REQUIRED ACTION:
What appears from the first line of the records below through the line containing "Zone-centre stability: no imaginary mode at Γ" must be reproduced verbatim.

RECORDED INFORMATION:
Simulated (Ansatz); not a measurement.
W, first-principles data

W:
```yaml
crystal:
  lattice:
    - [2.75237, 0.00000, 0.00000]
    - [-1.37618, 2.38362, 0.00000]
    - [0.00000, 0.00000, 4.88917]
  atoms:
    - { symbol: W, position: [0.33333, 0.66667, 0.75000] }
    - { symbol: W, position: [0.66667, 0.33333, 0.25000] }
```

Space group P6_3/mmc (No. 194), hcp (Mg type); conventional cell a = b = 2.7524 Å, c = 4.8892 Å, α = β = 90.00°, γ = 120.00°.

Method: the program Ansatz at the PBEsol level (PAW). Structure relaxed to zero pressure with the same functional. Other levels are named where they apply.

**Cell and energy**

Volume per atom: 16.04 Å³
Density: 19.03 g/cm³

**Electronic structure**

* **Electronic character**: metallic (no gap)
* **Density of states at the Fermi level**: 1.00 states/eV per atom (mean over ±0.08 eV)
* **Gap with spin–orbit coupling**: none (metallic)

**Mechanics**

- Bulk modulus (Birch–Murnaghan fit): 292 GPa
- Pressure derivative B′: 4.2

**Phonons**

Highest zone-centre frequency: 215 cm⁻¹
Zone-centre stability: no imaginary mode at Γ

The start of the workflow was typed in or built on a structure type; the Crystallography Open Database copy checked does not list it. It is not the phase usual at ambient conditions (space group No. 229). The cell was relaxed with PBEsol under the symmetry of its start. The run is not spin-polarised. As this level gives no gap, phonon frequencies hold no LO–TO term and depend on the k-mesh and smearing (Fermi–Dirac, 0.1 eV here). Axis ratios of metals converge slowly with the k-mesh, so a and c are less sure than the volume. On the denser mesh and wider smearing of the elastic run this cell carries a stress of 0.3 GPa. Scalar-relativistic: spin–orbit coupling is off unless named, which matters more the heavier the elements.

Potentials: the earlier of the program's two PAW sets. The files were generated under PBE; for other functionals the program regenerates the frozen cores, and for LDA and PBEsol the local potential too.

WRITTEN ANSWER:
Simulated (Ansatz); not a measurement.
W, first-principles data

W:
```yaml
crystal:
  lattice:
    - [2.75237, 0.00000, 0.00000]
    - [-1.37618, 2.38362, 0.00000]
    - [0.00000, 0.00000, 4.88917]
  atoms:
    - { symbol: W, position: [0.33333, 0.66667, 0.75000] }
    - { symbol: W, position: [0.66667, 0.33333, 0.25000] }
```

Space group P6_3/mmc (No. 194), hcp (Mg type); conventional cell a = b = 2.7524 Å, c = 4.8892 Å, α = β = 90.00°, γ = 120.00°.

Method: the program Ansatz at the PBEsol level (PAW). Structure relaxed to zero pressure with the same functional. Other levels are named where they apply.

**Cell and energy**

Volume per atom: 16.04 Å³
Density: 19.03 g/cm³

**Electronic structure**

* **Electronic character**: metallic (no gap)
* **Density of states at the Fermi level**: 1.00 states/eV per atom (mean over ±0.08 eV)
* **Gap with spin–orbit coupling**: none (metallic)

**Mechanics**

- Bulk modulus (Birch–Murnaghan fit): 292 GPa
- Pressure derivative B′: 4.2

**Phonons**

Highest zone-centre frequency: 215 cm⁻¹
Zone-centre stability: no imaginary mode at Γ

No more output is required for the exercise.